REQUIREMENT: Give every line of the records exactly, please, from the first up to and including the one containing "# Mo, r2SCAN: a".

+---+

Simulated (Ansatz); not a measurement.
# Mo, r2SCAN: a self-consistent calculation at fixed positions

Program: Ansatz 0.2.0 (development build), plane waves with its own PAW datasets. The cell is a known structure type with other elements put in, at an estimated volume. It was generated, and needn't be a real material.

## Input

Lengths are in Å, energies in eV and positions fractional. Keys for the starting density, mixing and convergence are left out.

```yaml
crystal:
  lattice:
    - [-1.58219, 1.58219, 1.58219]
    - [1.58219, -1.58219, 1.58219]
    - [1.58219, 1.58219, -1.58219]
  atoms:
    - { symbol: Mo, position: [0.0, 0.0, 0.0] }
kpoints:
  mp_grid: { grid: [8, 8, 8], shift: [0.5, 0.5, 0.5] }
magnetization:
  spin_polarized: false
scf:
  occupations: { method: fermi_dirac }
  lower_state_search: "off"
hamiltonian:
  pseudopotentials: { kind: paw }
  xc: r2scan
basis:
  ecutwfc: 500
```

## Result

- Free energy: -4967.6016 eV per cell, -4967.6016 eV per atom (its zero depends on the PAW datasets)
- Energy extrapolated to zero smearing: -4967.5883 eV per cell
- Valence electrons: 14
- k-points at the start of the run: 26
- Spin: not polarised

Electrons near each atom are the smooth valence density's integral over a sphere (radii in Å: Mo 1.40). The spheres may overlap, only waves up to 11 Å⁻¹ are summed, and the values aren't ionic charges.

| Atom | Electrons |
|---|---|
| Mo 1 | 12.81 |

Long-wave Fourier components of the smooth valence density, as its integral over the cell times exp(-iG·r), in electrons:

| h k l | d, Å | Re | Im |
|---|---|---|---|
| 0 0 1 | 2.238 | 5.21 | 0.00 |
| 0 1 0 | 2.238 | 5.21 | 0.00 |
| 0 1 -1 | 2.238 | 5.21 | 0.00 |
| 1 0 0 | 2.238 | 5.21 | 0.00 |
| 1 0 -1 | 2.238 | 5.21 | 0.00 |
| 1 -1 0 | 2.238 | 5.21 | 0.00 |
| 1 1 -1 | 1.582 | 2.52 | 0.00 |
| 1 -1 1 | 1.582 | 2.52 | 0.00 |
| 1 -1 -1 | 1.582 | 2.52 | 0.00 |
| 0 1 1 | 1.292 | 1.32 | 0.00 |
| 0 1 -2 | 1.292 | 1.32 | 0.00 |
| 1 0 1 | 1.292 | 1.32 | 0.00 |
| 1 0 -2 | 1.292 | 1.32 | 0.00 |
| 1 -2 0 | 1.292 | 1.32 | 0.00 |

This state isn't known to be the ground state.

+---+

TASK ANSWER:
Simulated (Ansatz); not a measurement.
# Mo, r2SCAN: a self-consistent calculation at fixed positions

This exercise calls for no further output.